- **Activity**
Nothing past the line containing "Describe what moved and what it gained." belongs in the output. Copy exactly every line of the data below from the first up to and including it.

[Information Boundary: Start]
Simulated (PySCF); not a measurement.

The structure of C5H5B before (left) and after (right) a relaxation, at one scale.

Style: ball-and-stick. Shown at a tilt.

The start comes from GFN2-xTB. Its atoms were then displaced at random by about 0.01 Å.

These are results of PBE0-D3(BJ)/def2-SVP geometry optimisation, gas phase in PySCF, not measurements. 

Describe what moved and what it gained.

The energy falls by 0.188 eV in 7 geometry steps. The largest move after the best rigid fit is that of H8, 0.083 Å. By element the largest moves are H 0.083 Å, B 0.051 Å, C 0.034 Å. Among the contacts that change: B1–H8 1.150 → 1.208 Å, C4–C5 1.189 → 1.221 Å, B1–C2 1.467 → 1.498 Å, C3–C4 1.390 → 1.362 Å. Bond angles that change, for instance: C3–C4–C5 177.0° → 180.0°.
[Information Boundary: End]

- **Task output**
Simulated (PySCF); not a measurement.

The structure of C5H5B before (left) and after (right) a relaxation, at one scale.

Style: ball-and-stick. Shown at a tilt.

The start comes from GFN2-xTB. Its atoms were then displaced at random by about 0.01 Å.

These are results of PBE0-D3(BJ)/def2-SVP geometry optimisation, gas phase in PySCF, not measurements. 

Describe what moved and what it gained.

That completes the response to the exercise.